.....

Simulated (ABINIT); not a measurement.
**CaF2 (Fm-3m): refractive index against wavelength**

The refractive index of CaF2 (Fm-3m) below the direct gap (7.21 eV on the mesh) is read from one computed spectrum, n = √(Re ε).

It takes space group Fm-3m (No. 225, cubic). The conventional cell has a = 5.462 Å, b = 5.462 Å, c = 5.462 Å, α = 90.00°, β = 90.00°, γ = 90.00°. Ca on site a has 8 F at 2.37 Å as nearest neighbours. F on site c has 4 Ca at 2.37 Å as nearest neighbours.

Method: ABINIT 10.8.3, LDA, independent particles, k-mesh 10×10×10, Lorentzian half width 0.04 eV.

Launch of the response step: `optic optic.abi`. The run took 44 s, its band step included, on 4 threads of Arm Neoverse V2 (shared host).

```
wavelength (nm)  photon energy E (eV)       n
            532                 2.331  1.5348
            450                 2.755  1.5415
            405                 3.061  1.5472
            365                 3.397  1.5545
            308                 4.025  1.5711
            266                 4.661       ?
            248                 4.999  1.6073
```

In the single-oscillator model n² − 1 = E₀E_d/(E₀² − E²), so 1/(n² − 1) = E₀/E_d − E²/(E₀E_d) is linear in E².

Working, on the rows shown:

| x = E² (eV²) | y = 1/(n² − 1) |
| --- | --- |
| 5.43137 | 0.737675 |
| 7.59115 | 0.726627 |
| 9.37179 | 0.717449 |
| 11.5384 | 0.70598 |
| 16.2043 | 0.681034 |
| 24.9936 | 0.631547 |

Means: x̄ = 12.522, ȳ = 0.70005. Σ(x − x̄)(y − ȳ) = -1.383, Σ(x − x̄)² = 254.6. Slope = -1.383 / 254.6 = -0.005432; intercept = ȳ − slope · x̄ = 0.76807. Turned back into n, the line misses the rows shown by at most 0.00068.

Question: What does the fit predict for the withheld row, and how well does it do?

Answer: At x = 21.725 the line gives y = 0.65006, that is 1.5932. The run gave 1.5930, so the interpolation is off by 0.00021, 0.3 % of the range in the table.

.....

• _WORK ORDER_
In this exercise, copy only the lines from the opening line of the material through the line where "In the single-oscillator" appears.

• _EXERCISE OUTPUT_
Simulated (ABINIT); not a measurement.
**CaF2 (Fm-3m): refractive index against wavelength**

The refractive index of CaF2 (Fm-3m) below the direct gap (7.21 eV on the mesh) is read from one computed spectrum, n = √(Re ε).

It takes space group Fm-3m (No. 225, cubic). The conventional cell has a = 5.462 Å, b = 5.462 Å, c = 5.462 Å, α = 90.00°, β = 90.00°, γ = 90.00°. Ca on site a has 8 F at 2.37 Å as nearest neighbours. F on site c has 4 Ca at 2.37 Å as nearest neighbours.

Method: ABINIT 10.8.3, LDA, independent particles, k-mesh 10×10×10, Lorentzian half width 0.04 eV.

Launch of the response step: `optic optic.abi`. The run took 44 s, its band step included, on 4 threads of Arm Neoverse V2 (shared host).

```
wavelength (nm)  photon energy E (eV)       n
            532                 2.331  1.5348
            450                 2.755  1.5415
            405                 3.061  1.5472
            365                 3.397  1.5545
            308                 4.025  1.5711
            266                 4.661       ?
            248                 4.999  1.6073
```

In the single-oscillator model n² − 1 = E₀E_d/(E₀² − E²), so 1/(n² − 1) = E₀/E_d − E²/(E₀E_d) is linear in E².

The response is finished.